Requirement: Beginning with the first line below, please restate each line exactly, down to and including the line containing "Level of theory: DFT".

Excerpted records:
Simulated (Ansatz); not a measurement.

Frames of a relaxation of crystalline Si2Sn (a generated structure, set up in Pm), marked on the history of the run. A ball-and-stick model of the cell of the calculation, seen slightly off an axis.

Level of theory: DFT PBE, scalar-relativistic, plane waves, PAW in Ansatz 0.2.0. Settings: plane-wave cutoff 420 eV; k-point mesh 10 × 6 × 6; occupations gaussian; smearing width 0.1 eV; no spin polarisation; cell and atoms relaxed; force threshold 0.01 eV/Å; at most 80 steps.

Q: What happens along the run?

Solution:
Simulated (Ansatz); not a measurement.

Frames of a relaxation of crystalline Si2Sn (a generated structure, set up in Pm), marked on the history of the run. A ball-and-stick model of the cell of the calculation, seen slightly off an axis.

Level of theory: DFT PBE, scalar-relativistic, plane waves, PAW in Ansatz 0.2.0. Settings: plane-wave cutoff 420 eV; k-point mesh 10 × 6 × 6; occupations gaussian; smearing width 0.1 eV; no spin polarisation; cell and atoms relaxed; force threshold 0.01 eV/Å; at most 80 steps.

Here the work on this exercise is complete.